## Work item
Take the material below from its first line through the line containing "Potentials or basis: VASP" and, please, write those lines again exactly.

╭─ Provided information

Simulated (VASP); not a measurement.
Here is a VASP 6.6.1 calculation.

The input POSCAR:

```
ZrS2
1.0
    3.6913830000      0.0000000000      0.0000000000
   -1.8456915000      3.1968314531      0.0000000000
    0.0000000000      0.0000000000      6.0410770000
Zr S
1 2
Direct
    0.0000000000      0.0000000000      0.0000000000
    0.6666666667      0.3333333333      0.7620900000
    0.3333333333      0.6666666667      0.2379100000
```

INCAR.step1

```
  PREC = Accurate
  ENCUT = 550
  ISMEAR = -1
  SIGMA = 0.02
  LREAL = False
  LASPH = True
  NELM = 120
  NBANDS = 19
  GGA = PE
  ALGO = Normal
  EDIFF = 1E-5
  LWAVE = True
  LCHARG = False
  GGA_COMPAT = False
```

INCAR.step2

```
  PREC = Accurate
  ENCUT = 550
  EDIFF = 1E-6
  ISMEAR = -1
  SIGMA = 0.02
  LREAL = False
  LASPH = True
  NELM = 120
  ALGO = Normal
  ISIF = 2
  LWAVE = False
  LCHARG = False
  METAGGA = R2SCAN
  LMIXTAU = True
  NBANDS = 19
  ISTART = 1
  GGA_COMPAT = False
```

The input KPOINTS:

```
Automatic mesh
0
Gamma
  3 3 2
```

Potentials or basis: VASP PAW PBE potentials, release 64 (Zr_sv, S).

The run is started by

╰─

## Worked solution
Simulated (VASP); not a measurement.
Here is a VASP 6.6.1 calculation.

The input POSCAR:

```
ZrS2
1.0
    3.6913830000      0.0000000000      0.0000000000
   -1.8456915000      3.1968314531      0.0000000000
    0.0000000000      0.0000000000      6.0410770000
Zr S
1 2
Direct
    0.0000000000      0.0000000000      0.0000000000
    0.6666666667      0.3333333333      0.7620900000
    0.3333333333      0.6666666667      0.2379100000
```

INCAR.step1

```
  PREC = Accurate
  ENCUT = 550
  ISMEAR = -1
  SIGMA = 0.02
  LREAL = False
  LASPH = True
  NELM = 120
  NBANDS = 19
  GGA = PE
  ALGO = Normal
  EDIFF = 1E-5
  LWAVE = True
  LCHARG = False
  GGA_COMPAT = False
```

INCAR.step2

```
  PREC = Accurate
  ENCUT = 550
  EDIFF = 1E-6
  ISMEAR = -1
  SIGMA = 0.02
  LREAL = False
  LASPH = True
  NELM = 120
  ALGO = Normal
  ISIF = 2
  LWAVE = False
  LCHARG = False
  METAGGA = R2SCAN
  LMIXTAU = True
  NBANDS = 19
  ISTART = 1
  GGA_COMPAT = False
```

The input KPOINTS:

```
Automatic mesh
0
Gamma
  3 3 2
```

Potentials or basis: VASP PAW PBE potentials, release 64 (Zr_sv, S).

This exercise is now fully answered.